§ **BRIEF**:
Write out again each line of the material below, unchanged, from the first one to the line that holds "Q: Predict the relaxed cell.".

§ **EXTRACTED MATERIAL**:
+++++

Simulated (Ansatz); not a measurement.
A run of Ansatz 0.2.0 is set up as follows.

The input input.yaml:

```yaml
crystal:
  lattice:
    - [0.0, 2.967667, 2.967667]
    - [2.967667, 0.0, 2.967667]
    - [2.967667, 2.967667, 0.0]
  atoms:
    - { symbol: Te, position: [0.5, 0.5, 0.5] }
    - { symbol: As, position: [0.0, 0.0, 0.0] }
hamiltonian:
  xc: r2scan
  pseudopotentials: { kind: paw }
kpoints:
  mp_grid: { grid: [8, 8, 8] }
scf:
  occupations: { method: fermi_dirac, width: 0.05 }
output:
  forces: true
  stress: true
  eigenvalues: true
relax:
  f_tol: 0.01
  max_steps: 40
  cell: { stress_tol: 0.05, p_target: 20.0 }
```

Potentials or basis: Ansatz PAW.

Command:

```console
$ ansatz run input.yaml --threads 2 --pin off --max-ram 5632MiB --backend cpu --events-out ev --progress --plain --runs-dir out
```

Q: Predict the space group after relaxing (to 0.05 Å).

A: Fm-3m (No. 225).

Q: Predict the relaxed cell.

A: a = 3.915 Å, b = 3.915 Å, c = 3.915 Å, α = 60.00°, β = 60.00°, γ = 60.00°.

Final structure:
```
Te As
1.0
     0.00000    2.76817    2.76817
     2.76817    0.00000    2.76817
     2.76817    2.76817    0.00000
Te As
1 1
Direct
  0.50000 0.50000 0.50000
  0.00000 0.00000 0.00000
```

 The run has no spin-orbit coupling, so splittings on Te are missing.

+++++

§ **RESPONSE**:
Simulated (Ansatz); not a measurement.
A run of Ansatz 0.2.0 is set up as follows.

The input input.yaml:

```yaml
crystal:
  lattice:
    - [0.0, 2.967667, 2.967667]
    - [2.967667, 0.0, 2.967667]
    - [2.967667, 2.967667, 0.0]
  atoms:
    - { symbol: Te, position: [0.5, 0.5, 0.5] }
    - { symbol: As, position: [0.0, 0.0, 0.0] }
hamiltonian:
  xc: r2scan
  pseudopotentials: { kind: paw }
kpoints:
  mp_grid: { grid: [8, 8, 8] }
scf:
  occupations: { method: fermi_dirac, width: 0.05 }
output:
  forces: true
  stress: true
  eigenvalues: true
relax:
  f_tol: 0.01
  max_steps: 40
  cell: { stress_tol: 0.05, p_target: 20.0 }
```

Potentials or basis: Ansatz PAW.

Command:

```console
$ ansatz run input.yaml --threads 2 --pin off --max-ram 5632MiB --backend cpu --events-out ev --progress --plain --runs-dir out
```

Q: Predict the space group after relaxing (to 0.05 Å).

A: Fm-3m (No. 225).

Q: Predict the relaxed cell.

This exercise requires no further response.